» WORK ITEM: The entries shown below should be output exactly as they appear.

» ENTRIES SHOWN:
■ ■ ■ ■ ■

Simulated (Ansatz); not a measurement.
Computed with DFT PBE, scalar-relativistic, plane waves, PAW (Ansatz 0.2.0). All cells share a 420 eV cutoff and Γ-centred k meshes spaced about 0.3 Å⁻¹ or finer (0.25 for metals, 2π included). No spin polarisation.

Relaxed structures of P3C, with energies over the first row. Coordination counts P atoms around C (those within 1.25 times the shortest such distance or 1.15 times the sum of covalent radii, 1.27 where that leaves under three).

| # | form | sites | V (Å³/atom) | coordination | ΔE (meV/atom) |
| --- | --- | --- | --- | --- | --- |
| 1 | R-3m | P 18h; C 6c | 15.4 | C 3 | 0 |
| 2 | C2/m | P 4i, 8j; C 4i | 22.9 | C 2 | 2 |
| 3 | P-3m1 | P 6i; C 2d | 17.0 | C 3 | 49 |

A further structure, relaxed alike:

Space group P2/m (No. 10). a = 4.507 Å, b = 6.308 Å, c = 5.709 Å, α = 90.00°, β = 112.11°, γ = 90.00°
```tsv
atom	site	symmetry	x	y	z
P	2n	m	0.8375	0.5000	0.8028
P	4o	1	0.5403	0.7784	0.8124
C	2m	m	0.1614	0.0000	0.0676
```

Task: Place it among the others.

■ ■ ■ ■ ■

» TASK OUTPUT:
Simulated (Ansatz); not a measurement.
Computed with DFT PBE, scalar-relativistic, plane waves, PAW (Ansatz 0.2.0). All cells share a 420 eV cutoff and Γ-centred k meshes spaced about 0.3 Å⁻¹ or finer (0.25 for metals, 2π included). No spin polarisation.

Relaxed structures of P3C, with energies over the first row. Coordination counts P atoms around C (those within 1.25 times the shortest such distance or 1.15 times the sum of covalent radii, 1.27 where that leaves under three).

| # | form | sites | V (Å³/atom) | coordination | ΔE (meV/atom) |
| --- | --- | --- | --- | --- | --- |
| 1 | R-3m | P 18h; C 6c | 15.4 | C 3 | 0 |
| 2 | C2/m | P 4i, 8j; C 4i | 22.9 | C 2 | 2 |
| 3 | P-3m1 | P 6i; C 2d | 17.0 | C 3 | 49 |

A further structure, relaxed alike:

Space group P2/m (No. 10). a = 4.507 Å, b = 6.308 Å, c = 5.709 Å, α = 90.00°, β = 112.11°, γ = 90.00°
```tsv
atom	site	symmetry	x	y	z
P	2n	m	0.8375	0.5000	0.8028
P	4o	1	0.5403	0.7784	0.8124
C	2m	m	0.1614	0.0000	0.0676
```

Task: Place it among the others.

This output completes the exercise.